Data ->
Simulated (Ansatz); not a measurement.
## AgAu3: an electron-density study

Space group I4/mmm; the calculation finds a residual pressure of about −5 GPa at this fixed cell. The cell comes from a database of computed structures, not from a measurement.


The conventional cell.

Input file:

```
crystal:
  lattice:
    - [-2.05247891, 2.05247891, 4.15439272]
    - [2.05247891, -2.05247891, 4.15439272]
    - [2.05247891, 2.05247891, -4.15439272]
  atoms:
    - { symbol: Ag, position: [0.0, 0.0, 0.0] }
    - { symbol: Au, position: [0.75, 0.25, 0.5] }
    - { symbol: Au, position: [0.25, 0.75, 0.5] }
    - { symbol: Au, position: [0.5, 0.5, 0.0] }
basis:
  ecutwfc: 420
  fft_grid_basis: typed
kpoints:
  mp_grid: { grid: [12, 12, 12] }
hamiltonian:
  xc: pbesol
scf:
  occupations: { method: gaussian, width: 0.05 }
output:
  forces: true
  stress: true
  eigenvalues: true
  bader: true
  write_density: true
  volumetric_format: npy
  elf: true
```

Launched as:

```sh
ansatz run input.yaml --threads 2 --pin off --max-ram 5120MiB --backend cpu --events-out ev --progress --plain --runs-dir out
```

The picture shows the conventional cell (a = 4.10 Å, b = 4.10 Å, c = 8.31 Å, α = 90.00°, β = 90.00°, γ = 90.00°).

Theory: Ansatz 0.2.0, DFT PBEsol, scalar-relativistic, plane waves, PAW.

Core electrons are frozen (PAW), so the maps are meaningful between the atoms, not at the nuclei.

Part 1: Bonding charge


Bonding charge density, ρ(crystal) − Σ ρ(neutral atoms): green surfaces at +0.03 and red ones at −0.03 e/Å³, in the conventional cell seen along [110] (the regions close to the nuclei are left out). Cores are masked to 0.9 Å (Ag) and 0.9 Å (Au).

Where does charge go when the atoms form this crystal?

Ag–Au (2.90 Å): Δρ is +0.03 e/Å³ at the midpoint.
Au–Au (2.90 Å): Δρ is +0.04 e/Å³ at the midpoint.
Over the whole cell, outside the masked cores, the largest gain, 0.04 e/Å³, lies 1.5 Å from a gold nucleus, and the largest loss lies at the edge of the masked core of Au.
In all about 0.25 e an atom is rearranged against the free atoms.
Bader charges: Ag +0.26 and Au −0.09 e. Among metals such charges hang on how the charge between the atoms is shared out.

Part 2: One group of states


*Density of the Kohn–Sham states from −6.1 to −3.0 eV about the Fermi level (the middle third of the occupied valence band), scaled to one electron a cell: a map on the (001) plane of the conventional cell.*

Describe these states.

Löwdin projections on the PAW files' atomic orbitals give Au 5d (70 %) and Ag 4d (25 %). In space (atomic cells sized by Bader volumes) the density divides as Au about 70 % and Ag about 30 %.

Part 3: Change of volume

Brief ->
When you reach the line holding "Bonding charge density, ρ(crystal)" in the records above, begin reproducing exactly, stop after the line holding "Over the whole", and output nothing else.

Task output ->
Bonding charge density, ρ(crystal) − Σ ρ(neutral atoms): green surfaces at +0.03 and red ones at −0.03 e/Å³, in the conventional cell seen along [110] (the regions close to the nuclei are left out). Cores are masked to 0.9 Å (Ag) and 0.9 Å (Au).

Where does charge go when the atoms form this crystal?

Ag–Au (2.90 Å): Δρ is +0.03 e/Å³ at the midpoint.
Au–Au (2.90 Å): Δρ is +0.04 e/Å³ at the midpoint.
Over the whole cell, outside the masked cores, the largest gain, 0.04 e/Å³, lies 1.5 Å from a gold nucleus, and the largest loss lies at the edge of the masked core of Au.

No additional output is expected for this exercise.